* _WORK ITEM_
Each entry has to be set down again with no alteration.

^^^^
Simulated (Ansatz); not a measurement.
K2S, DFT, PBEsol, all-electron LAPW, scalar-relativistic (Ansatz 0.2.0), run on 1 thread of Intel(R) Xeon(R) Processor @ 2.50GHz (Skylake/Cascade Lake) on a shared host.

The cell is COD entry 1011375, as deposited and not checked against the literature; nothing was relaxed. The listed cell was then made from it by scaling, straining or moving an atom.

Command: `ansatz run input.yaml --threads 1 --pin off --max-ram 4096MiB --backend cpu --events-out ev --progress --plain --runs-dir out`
^^^^

* _ANSWER SPACE_
Simulated (Ansatz); not a measurement.
K2S, DFT, PBEsol, all-electron LAPW, scalar-relativistic (Ansatz 0.2.0), run on 1 thread of Intel(R) Xeon(R) Processor @ 2.50GHz (Skylake/Cascade Lake) on a shared host.

The cell is COD entry 1011375, as deposited and not checked against the literature; nothing was relaxed. The listed cell was then made from it by scaling, straining or moving an atom.

Command: `ansatz run input.yaml --threads 1 --pin off --max-ram 4096MiB --backend cpu --events-out ev --progress --plain --runs-dir out`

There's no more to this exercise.